Work item -> Nothing in the data should be left out, so repeat it all exactly.

Supplied data ->
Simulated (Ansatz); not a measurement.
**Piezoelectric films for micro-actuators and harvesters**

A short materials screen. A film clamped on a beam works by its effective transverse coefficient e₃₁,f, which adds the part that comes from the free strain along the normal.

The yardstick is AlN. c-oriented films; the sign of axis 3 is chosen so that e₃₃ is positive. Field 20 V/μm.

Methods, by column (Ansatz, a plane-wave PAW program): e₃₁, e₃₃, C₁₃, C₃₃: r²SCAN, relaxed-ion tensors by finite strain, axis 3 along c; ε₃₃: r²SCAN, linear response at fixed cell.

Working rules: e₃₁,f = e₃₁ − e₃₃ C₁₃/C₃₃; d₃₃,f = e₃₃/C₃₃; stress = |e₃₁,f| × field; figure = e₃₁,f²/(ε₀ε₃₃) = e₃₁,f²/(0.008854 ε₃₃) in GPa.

Written solution ->
Simulated (Ansatz); not a measurement.
**Piezoelectric films for micro-actuators and harvesters**

A short materials screen. A film clamped on a beam works by its effective transverse coefficient e₃₁,f, which adds the part that comes from the free strain along the normal.

The yardstick is AlN. c-oriented films; the sign of axis 3 is chosen so that e₃₃ is positive. Field 20 V/μm.

Methods, by column (Ansatz, a plane-wave PAW program): e₃₁, e₃₃, C₁₃, C₃₃: r²SCAN, relaxed-ion tensors by finite strain, axis 3 along c; ε₃₃: r²SCAN, linear response at fixed cell.

Working rules: e₃₁,f = e₃₁ − e₃₃ C₁₃/C₃₃; d₃₃,f = e₃₃/C₃₃; stress = |e₃₁,f| × field; figure = e₃₁,f²/(ε₀ε₃₃) = e₃₁,f²/(0.008854 ε₃₃) in GPa.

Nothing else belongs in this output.